• **Exercise**:
After finding the line with "The holes are" in the data below, set down exactly each line through the one with "The absorber has", inclusive, and stop there.

──────
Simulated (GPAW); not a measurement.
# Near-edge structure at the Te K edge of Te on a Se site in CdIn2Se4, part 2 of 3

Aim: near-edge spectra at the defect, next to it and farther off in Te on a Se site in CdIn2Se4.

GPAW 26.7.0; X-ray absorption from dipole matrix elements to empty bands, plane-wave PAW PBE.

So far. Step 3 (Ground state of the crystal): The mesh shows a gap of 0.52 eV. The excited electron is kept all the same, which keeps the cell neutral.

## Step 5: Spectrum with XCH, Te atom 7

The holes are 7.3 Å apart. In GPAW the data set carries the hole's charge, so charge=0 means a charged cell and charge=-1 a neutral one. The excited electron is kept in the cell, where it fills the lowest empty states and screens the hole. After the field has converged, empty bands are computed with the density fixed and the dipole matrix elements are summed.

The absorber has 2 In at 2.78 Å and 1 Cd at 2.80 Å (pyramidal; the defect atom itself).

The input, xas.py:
──────

• **Your response**:
The holes are 7.3 Å apart. In GPAW the data set carries the hole's charge, so charge=0 means a charged cell and charge=-1 a neutral one. The excited electron is kept in the cell, where it fills the lowest empty states and screens the hole. After the field has converged, empty bands are computed with the density fixed and the dipole matrix elements are summed.

The absorber has 2 In at 2.78 Å and 1 Cd at 2.80 Å (pyramidal; the defect atom itself).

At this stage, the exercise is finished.